ASSIGNMENT:
From the first line of the records through the line containing "# Ru4K6, LDA: a", retype every line exactly and nothing else.

SUPPLIED ENTRIES Start Marker

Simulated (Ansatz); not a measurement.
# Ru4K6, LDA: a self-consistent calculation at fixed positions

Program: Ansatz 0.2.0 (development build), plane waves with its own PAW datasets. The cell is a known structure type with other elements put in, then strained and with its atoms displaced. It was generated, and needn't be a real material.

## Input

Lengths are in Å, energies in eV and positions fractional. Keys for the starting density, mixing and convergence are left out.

SUPPLIED ENTRIES End Marker

WRITTEN SOLUTION:
Simulated (Ansatz); not a measurement.
# Ru4K6, LDA: a self-consistent calculation at fixed positions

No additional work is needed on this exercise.